◆ EXERCISE DATA:
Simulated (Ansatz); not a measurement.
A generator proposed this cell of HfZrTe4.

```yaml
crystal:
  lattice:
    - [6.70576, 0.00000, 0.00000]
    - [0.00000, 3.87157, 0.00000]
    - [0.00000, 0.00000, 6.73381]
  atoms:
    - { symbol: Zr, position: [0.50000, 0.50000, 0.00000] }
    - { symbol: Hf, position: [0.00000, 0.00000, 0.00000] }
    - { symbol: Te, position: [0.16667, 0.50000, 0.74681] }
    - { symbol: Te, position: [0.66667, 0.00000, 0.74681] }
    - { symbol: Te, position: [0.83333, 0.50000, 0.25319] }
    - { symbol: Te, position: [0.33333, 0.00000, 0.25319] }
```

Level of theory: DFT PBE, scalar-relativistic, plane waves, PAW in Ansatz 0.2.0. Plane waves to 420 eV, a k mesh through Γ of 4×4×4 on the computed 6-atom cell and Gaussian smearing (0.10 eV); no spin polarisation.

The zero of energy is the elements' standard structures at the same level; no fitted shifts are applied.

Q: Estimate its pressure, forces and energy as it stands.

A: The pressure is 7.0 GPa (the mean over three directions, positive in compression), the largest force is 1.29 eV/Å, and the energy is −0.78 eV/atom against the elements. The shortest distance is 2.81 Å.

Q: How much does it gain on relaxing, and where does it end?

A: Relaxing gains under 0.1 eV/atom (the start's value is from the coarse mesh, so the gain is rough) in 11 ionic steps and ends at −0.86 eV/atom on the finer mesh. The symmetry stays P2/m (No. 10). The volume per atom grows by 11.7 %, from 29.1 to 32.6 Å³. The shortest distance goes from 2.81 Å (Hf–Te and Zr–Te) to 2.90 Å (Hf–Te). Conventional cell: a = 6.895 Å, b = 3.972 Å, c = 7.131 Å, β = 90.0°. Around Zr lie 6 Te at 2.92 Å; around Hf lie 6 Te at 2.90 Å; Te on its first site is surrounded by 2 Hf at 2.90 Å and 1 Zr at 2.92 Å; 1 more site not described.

◆ REQUIRED ACTION: Go through the records from the first line and copy each one exactly, ending after the line that contains "Q: How much". Give nothing else.

◆ SOLUTION:
Simulated (Ansatz); not a measurement.
A generator proposed this cell of HfZrTe4.

```yaml
crystal:
  lattice:
    - [6.70576, 0.00000, 0.00000]
    - [0.00000, 3.87157, 0.00000]
    - [0.00000, 0.00000, 6.73381]
  atoms:
    - { symbol: Zr, position: [0.50000, 0.50000, 0.00000] }
    - { symbol: Hf, position: [0.00000, 0.00000, 0.00000] }
    - { symbol: Te, position: [0.16667, 0.50000, 0.74681] }
    - { symbol: Te, position: [0.66667, 0.00000, 0.74681] }
    - { symbol: Te, position: [0.83333, 0.50000, 0.25319] }
    - { symbol: Te, position: [0.33333, 0.00000, 0.25319] }
```

Level of theory: DFT PBE, scalar-relativistic, plane waves, PAW in Ansatz 0.2.0. Plane waves to 420 eV, a k mesh through Γ of 4×4×4 on the computed 6-atom cell and Gaussian smearing (0.10 eV); no spin polarisation.

The zero of energy is the elements' standard structures at the same level; no fitted shifts are applied.

Q: Estimate its pressure, forces and energy as it stands.

A: The pressure is 7.0 GPa (the mean over three directions, positive in compression), the largest force is 1.29 eV/Å, and the energy is −0.78 eV/atom against the elements. The shortest distance is 2.81 Å.

Q: How much does it gain on relaxing, and where does it end?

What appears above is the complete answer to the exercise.